*** DATASET Section Begins ***

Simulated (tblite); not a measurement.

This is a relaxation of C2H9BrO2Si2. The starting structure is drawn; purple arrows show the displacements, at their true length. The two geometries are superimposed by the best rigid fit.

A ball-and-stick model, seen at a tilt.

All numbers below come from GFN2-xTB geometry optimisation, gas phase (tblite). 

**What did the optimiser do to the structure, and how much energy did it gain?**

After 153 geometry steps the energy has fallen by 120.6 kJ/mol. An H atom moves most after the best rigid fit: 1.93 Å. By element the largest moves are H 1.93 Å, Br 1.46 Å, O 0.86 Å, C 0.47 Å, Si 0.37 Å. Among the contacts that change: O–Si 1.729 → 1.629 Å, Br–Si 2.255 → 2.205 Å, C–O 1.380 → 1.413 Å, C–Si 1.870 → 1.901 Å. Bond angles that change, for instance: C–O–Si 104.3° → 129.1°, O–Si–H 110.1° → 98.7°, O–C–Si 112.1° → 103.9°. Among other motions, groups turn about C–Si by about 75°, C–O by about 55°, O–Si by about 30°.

*** DATASET Section Ends ***

▶ **WORK REQUEST**:
Take the records above and return, word for word, only the lines that fall from the line with "A ball-and-stick model, seen at a tilt." to the line with "did it gain?**", both of them included.

▶ **YOUR SOLUTION**:
A ball-and-stick model, seen at a tilt.

All numbers below come from GFN2-xTB geometry optimisation, gas phase (tblite). 

**What did the optimiser do to the structure, and how much energy did it gain?**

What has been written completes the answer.